##### Given information #####

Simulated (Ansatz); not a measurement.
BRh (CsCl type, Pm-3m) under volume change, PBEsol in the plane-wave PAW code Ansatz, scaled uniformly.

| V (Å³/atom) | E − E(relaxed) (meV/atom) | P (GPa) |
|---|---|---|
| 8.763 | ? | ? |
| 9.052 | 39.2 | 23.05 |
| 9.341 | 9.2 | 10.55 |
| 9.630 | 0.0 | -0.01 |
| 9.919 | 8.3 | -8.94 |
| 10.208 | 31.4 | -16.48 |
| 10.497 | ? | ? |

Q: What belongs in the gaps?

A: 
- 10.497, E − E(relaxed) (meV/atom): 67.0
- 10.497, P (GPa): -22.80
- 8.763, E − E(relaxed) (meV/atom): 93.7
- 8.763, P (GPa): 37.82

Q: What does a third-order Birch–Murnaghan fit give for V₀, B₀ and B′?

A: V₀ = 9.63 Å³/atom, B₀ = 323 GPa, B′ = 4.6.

#####

In the entries above, please find the line with "Q: What belongs in the gaps?" and the line with "Q: What does", then write out exactly those two lines and every line between them, and nothing more.

Solution
Q: What belongs in the gaps?

A: 
- 10.497, E − E(relaxed) (meV/atom): 67.0
- 10.497, P (GPa): -22.80
- 8.763, E − E(relaxed) (meV/atom): 93.7
- 8.763, P (GPa): 37.82

Q: What does a third-order Birch–Murnaghan fit give for V₀, B₀ and B′?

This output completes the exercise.